※

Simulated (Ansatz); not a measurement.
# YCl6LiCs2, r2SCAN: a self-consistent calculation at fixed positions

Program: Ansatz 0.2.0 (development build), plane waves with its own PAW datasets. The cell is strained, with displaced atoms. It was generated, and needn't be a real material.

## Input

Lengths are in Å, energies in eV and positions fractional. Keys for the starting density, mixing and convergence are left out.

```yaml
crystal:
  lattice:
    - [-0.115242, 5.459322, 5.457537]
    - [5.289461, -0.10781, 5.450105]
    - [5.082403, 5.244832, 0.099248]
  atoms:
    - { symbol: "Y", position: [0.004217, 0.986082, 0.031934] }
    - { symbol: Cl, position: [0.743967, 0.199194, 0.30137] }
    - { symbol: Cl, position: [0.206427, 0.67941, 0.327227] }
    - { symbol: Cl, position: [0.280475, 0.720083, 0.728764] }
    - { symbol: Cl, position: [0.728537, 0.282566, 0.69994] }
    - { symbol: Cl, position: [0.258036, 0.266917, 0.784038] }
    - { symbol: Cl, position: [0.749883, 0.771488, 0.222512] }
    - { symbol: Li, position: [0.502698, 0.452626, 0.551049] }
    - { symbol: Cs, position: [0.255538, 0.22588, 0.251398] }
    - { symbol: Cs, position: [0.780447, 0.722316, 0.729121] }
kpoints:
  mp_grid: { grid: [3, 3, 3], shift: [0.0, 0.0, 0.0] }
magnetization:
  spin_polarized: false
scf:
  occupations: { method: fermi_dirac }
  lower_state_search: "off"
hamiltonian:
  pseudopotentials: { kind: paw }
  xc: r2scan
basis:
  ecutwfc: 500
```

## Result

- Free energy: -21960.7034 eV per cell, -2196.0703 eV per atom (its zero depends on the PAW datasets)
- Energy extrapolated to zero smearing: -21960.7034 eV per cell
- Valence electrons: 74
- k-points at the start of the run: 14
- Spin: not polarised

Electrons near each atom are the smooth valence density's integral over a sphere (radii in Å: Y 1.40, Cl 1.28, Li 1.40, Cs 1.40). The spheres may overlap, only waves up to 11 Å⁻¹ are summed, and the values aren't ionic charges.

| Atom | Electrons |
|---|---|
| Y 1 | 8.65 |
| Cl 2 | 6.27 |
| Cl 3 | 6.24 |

※

■ Action item: The answer must hold exactly the lines of the entries above, from the first line through the line that contains "# YCl6LiCs2, r2SCAN: a", and no others.

■ Answer section:
Simulated (Ansatz); not a measurement.
# YCl6LiCs2, r2SCAN: a self-consistent calculation at fixed positions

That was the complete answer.